→ **PROVIDED MATERIAL**:
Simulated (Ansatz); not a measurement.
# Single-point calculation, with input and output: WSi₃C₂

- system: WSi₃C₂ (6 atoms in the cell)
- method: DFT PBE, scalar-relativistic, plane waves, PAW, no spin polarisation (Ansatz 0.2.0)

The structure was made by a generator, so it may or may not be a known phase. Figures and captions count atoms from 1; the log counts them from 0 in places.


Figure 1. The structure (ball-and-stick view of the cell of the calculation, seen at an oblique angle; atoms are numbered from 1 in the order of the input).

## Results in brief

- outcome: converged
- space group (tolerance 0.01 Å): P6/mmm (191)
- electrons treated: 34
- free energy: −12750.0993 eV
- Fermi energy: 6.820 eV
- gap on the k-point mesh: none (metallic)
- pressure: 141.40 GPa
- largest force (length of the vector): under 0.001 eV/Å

→ **WORK ITEM**: Copy out every entry, keeping each line exactly as it is.

→ **TASK ANSWER**:
Simulated (Ansatz); not a measurement.
# Single-point calculation, with input and output: WSi₃C₂

- system: WSi₃C₂ (6 atoms in the cell)
- method: DFT PBE, scalar-relativistic, plane waves, PAW, no spin polarisation (Ansatz 0.2.0)

The structure was made by a generator, so it may or may not be a known phase. Figures and captions count atoms from 1; the log counts them from 0 in places.


Figure 1. The structure (ball-and-stick view of the cell of the calculation, seen at an oblique angle; atoms are numbered from 1 in the order of the input).

## Results in brief

- outcome: converged
- space group (tolerance 0.01 Å): P6/mmm (191)
- electrons treated: 34
- free energy: −12750.0993 eV
- Fermi energy: 6.820 eV
- gap on the k-point mesh: none (metallic)
- pressure: 141.40 GPa
- largest force (length of the vector): under 0.001 eV/Å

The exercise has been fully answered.